• [Activity]: Would you write out, word for word, each line of the records below from the top through the one holding "Caveat: the cell"?

[Data extracts]

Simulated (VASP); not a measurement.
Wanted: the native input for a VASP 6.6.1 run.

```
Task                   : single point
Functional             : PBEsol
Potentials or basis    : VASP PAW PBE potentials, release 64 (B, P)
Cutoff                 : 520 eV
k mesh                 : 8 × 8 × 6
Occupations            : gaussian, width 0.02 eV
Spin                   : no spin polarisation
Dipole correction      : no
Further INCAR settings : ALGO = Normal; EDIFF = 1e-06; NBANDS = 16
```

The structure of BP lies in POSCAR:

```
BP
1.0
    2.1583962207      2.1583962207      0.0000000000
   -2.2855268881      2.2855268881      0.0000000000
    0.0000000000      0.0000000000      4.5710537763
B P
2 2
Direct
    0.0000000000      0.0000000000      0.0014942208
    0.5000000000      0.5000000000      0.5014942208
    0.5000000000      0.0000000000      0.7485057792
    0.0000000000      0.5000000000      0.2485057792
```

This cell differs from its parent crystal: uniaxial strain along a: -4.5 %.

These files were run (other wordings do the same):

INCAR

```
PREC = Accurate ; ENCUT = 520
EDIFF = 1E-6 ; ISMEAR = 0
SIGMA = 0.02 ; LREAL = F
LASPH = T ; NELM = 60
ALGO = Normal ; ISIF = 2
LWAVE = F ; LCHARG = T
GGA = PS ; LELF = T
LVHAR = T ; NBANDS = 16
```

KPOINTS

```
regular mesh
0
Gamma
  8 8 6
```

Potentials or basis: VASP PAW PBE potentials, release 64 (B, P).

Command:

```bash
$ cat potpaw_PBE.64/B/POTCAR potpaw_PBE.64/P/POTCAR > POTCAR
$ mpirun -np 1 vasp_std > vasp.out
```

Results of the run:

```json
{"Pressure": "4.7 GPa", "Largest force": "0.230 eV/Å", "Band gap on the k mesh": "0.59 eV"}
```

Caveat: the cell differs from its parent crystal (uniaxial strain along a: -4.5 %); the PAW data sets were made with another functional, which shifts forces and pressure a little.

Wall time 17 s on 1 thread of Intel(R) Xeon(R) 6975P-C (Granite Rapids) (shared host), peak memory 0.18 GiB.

[/Data extracts]

• [Solution]:
Simulated (VASP); not a measurement.
Wanted: the native input for a VASP 6.6.1 run.

```
Task                   : single point
Functional             : PBEsol
Potentials or basis    : VASP PAW PBE potentials, release 64 (B, P)
Cutoff                 : 520 eV
k mesh                 : 8 × 8 × 6
Occupations            : gaussian, width 0.02 eV
Spin                   : no spin polarisation
Dipole correction      : no
Further INCAR settings : ALGO = Normal; EDIFF = 1e-06; NBANDS = 16
```

The structure of BP lies in POSCAR:

```
BP
1.0
    2.1583962207      2.1583962207      0.0000000000
   -2.2855268881      2.2855268881      0.0000000000
    0.0000000000      0.0000000000      4.5710537763
B P
2 2
Direct
    0.0000000000      0.0000000000      0.0014942208
    0.5000000000      0.5000000000      0.5014942208
    0.5000000000      0.0000000000      0.7485057792
    0.0000000000      0.5000000000      0.2485057792
```

This cell differs from its parent crystal: uniaxial strain along a: -4.5 %.

These files were run (other wordings do the same):

INCAR

```
PREC = Accurate ; ENCUT = 520
EDIFF = 1E-6 ; ISMEAR = 0
SIGMA = 0.02 ; LREAL = F
LASPH = T ; NELM = 60
ALGO = Normal ; ISIF = 2
LWAVE = F ; LCHARG = T
GGA = PS ; LELF = T
LVHAR = T ; NBANDS = 16
```

KPOINTS

```
regular mesh
0
Gamma
  8 8 6
```

Potentials or basis: VASP PAW PBE potentials, release 64 (B, P).

Command:

```bash
$ cat potpaw_PBE.64/B/POTCAR potpaw_PBE.64/P/POTCAR > POTCAR
$ mpirun -np 1 vasp_std > vasp.out
```

Results of the run:

```json
{"Pressure": "4.7 GPa", "Largest force": "0.230 eV/Å", "Band gap on the k mesh": "0.59 eV"}
```

Caveat: the cell differs from its parent crystal (uniaxial strain along a: -4.5 %); the PAW data sets were made with another functional, which shifts forces and pressure a little.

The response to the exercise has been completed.